Please print the records below exactly as they are.

>>

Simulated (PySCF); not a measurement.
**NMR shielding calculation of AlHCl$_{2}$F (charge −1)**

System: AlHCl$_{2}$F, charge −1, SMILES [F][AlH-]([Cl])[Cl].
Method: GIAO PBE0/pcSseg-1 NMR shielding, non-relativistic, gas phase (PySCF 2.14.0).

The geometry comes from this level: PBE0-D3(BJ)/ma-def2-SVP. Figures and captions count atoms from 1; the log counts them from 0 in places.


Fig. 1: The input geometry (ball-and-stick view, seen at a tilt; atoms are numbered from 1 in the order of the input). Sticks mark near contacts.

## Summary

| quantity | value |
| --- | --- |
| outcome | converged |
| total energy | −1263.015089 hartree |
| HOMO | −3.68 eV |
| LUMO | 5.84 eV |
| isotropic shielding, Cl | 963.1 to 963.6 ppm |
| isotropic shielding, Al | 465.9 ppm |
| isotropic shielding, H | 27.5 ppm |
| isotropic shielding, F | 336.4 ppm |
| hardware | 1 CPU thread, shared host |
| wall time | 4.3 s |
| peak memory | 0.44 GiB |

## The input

<<

#### Your response
Simulated (PySCF); not a measurement.
**NMR shielding calculation of AlHCl$_{2}$F (charge −1)**

System: AlHCl$_{2}$F, charge −1, SMILES [F][AlH-]([Cl])[Cl].
Method: GIAO PBE0/pcSseg-1 NMR shielding, non-relativistic, gas phase (PySCF 2.14.0).

The geometry comes from this level: PBE0-D3(BJ)/ma-def2-SVP. Figures and captions count atoms from 1; the log counts them from 0 in places.


Fig. 1: The input geometry (ball-and-stick view, seen at a tilt; atoms are numbered from 1 in the order of the input). Sticks mark near contacts.

## Summary

| quantity | value |
| --- | --- |
| outcome | converged |
| total energy | −1263.015089 hartree |
| HOMO | −3.68 eV |
| LUMO | 5.84 eV |
| isotropic shielding, Cl | 963.1 to 963.6 ppm |
| isotropic shielding, Al | 465.9 ppm |
| isotropic shielding, H | 27.5 ppm |
| isotropic shielding, F | 336.4 ppm |
| hardware | 1 CPU thread, shared host |
| wall time | 4.3 s |
| peak memory | 0.44 GiB |

## The input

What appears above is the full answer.